# SUPPLIED ENTRIES
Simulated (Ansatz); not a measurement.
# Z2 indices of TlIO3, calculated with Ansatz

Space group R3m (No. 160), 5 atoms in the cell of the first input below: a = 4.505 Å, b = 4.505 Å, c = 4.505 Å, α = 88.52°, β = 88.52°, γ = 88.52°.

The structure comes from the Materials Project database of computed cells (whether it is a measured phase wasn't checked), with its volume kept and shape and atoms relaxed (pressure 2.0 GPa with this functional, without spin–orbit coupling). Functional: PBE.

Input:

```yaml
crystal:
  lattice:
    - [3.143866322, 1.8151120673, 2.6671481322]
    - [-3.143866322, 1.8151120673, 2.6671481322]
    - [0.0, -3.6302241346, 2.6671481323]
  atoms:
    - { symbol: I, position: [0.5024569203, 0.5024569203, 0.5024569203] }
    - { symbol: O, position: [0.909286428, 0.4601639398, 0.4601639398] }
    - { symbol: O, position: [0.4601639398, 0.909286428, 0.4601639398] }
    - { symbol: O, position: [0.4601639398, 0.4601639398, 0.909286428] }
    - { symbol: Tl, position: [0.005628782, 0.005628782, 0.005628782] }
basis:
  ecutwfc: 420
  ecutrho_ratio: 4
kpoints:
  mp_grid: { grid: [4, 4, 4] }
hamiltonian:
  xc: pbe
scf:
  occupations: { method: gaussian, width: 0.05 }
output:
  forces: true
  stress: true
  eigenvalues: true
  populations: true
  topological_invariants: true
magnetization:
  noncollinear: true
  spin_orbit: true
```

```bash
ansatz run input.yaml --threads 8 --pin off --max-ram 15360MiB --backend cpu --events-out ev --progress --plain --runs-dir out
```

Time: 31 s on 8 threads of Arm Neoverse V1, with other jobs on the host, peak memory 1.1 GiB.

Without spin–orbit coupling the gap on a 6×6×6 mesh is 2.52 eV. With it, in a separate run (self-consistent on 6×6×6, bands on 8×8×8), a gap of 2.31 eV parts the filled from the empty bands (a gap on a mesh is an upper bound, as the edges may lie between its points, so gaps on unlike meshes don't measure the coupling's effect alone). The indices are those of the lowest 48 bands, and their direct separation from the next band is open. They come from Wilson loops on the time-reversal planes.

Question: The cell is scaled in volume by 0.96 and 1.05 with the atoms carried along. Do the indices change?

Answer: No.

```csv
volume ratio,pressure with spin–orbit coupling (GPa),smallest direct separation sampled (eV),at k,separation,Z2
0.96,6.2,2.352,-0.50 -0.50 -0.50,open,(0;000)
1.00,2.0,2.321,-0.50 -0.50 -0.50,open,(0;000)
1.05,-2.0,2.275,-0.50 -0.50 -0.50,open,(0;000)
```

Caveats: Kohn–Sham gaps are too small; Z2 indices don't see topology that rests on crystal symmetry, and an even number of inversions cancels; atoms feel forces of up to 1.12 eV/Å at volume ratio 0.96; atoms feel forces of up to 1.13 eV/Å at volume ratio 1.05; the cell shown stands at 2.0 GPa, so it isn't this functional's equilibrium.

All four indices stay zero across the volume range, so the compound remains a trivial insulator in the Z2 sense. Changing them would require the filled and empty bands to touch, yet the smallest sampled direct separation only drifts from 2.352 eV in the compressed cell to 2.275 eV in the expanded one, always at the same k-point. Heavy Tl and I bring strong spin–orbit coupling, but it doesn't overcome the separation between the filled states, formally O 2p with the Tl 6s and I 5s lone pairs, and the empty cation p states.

# REQUIREMENT
Return only the lines spanning from the first line of the material through the line with "Space group R3m", copied exactly, both ends kept.

# ANSWER AREA
Simulated (Ansatz); not a measurement.
# Z2 indices of TlIO3, calculated with Ansatz

Space group R3m (No. 160), 5 atoms in the cell of the first input below: a = 4.505 Å, b = 4.505 Å, c = 4.505 Å, α = 88.52°, β = 88.52°, γ = 88.52°.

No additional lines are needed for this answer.